— Work item —
Please repeat the records exactly from their first line, finishing at the line containing "(2) a = 5.557" and including it.

— Raw data —
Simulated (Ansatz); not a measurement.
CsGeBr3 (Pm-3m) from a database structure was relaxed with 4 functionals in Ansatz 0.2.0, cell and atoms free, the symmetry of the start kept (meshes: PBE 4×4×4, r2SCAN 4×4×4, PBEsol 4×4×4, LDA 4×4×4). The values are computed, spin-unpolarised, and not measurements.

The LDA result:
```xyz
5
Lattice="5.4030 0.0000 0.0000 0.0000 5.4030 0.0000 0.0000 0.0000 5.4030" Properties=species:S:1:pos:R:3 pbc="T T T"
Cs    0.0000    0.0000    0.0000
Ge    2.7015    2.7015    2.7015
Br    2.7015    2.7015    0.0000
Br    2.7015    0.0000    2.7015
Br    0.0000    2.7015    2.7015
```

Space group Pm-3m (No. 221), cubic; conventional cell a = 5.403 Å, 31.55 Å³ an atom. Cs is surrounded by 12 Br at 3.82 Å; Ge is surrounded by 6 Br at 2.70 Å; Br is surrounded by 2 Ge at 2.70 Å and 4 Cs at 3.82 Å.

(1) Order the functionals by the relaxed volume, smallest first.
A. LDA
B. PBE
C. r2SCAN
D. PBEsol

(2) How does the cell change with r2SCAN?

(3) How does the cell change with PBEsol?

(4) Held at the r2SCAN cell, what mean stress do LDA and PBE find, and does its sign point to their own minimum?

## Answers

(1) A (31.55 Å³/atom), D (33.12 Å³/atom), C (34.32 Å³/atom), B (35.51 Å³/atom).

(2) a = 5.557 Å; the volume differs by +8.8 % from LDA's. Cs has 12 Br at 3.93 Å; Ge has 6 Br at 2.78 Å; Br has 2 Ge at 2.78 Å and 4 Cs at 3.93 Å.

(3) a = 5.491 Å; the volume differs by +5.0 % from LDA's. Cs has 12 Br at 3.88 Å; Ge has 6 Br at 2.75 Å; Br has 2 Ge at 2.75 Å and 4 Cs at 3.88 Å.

— Expected answer —
Simulated (Ansatz); not a measurement.
CsGeBr3 (Pm-3m) from a database structure was relaxed with 4 functionals in Ansatz 0.2.0, cell and atoms free, the symmetry of the start kept (meshes: PBE 4×4×4, r2SCAN 4×4×4, PBEsol 4×4×4, LDA 4×4×4). The values are computed, spin-unpolarised, and not measurements.

The LDA result:
```xyz
5
Lattice="5.4030 0.0000 0.0000 0.0000 5.4030 0.0000 0.0000 0.0000 5.4030" Properties=species:S:1:pos:R:3 pbc="T T T"
Cs    0.0000    0.0000    0.0000
Ge    2.7015    2.7015    2.7015
Br    2.7015    2.7015    0.0000
Br    2.7015    0.0000    2.7015
Br    0.0000    2.7015    2.7015
```

Space group Pm-3m (No. 221), cubic; conventional cell a = 5.403 Å, 31.55 Å³ an atom. Cs is surrounded by 12 Br at 3.82 Å; Ge is surrounded by 6 Br at 2.70 Å; Br is surrounded by 2 Ge at 2.70 Å and 4 Cs at 3.82 Å.

(1) Order the functionals by the relaxed volume, smallest first.
A. LDA
B. PBE
C. r2SCAN
D. PBEsol

(2) How does the cell change with r2SCAN?

(3) How does the cell change with PBEsol?

(4) Held at the r2SCAN cell, what mean stress do LDA and PBE find, and does its sign point to their own minimum?

## Answers

(1) A (31.55 Å³/atom), D (33.12 Å³/atom), C (34.32 Å³/atom), B (35.51 Å³/atom).

(2) a = 5.557 Å; the volume differs by +8.8 % from LDA's. Cs has 12 Br at 3.93 Å; Ge has 6 Br at 2.78 Å; Br has 2 Ge at 2.78 Å and 4 Cs at 3.93 Å.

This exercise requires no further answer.